> [Information provided]
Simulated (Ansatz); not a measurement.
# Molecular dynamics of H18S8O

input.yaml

> [Work instruction] All lines in the material are to be returned exactly.

> [Expected answer]
Simulated (Ansatz); not a measurement.
# Molecular dynamics of H18S8O

input.yaml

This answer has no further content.